Work order: Word for word, return every record.

Record excerpts:
⁂

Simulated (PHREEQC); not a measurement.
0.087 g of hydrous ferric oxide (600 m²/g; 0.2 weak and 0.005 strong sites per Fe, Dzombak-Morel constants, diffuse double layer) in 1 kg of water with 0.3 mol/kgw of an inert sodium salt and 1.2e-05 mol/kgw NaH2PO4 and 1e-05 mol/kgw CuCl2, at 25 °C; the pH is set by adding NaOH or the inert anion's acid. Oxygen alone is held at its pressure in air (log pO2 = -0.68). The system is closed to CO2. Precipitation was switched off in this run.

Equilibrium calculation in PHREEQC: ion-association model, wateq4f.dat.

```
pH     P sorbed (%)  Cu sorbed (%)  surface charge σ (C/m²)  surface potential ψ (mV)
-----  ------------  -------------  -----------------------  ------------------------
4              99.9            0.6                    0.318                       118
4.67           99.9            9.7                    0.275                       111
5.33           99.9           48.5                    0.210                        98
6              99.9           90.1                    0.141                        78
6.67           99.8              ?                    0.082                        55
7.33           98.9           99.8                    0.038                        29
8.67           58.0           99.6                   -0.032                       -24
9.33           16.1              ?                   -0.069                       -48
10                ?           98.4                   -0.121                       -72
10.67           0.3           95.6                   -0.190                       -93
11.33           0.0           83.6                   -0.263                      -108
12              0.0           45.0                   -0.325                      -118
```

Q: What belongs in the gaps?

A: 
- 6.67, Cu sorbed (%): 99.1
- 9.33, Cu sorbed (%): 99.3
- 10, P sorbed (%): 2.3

⁂

Written solution:
Simulated (PHREEQC); not a measurement.
0.087 g of hydrous ferric oxide (600 m²/g; 0.2 weak and 0.005 strong sites per Fe, Dzombak-Morel constants, diffuse double layer) in 1 kg of water with 0.3 mol/kgw of an inert sodium salt and 1.2e-05 mol/kgw NaH2PO4 and 1e-05 mol/kgw CuCl2, at 25 °C; the pH is set by adding NaOH or the inert anion's acid. Oxygen alone is held at its pressure in air (log pO2 = -0.68). The system is closed to CO2. Precipitation was switched off in this run.

Equilibrium calculation in PHREEQC: ion-association model, wateq4f.dat.

```
pH     P sorbed (%)  Cu sorbed (%)  surface charge σ (C/m²)  surface potential ψ (mV)
-----  ------------  -------------  -----------------------  ------------------------
4              99.9            0.6                    0.318                       118
4.67           99.9            9.7                    0.275                       111
5.33           99.9           48.5                    0.210                        98
6              99.9           90.1                    0.141                        78
6.67           99.8              ?                    0.082                        55
7.33           98.9           99.8                    0.038                        29
8.67           58.0           99.6                   -0.032                       -24
9.33           16.1              ?                   -0.069                       -48
10                ?           98.4                   -0.121                       -72
10.67           0.3           95.6                   -0.190                       -93
11.33           0.0           83.6                   -0.263                      -108
12              0.0           45.0                   -0.325                      -118
```

Q: What belongs in the gaps?

A: 
- 6.67, Cu sorbed (%): 99.1
- 9.33, Cu sorbed (%): 99.3
- 10, P sorbed (%): 2.3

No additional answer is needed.